ASSIGNMENT:
Below are records; reproduce exactly the lines from the one that has "- method: DFT" through the one that has "The structure derives", ends included, and nothing more.

DATA UNDER STUDY:
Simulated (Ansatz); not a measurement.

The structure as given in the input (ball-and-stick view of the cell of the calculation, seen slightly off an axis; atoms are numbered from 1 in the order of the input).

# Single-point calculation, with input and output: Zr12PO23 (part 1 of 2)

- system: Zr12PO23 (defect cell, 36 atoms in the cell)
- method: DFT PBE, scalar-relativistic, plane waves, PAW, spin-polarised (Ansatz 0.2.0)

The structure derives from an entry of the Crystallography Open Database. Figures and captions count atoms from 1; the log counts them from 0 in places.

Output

YOUR SOLUTION:
- method: DFT PBE, scalar-relativistic, plane waves, PAW, spin-polarised (Ansatz 0.2.0)

The structure derives from an entry of the Crystallography Open Database. Figures and captions count atoms from 1; the log counts them from 0 in places.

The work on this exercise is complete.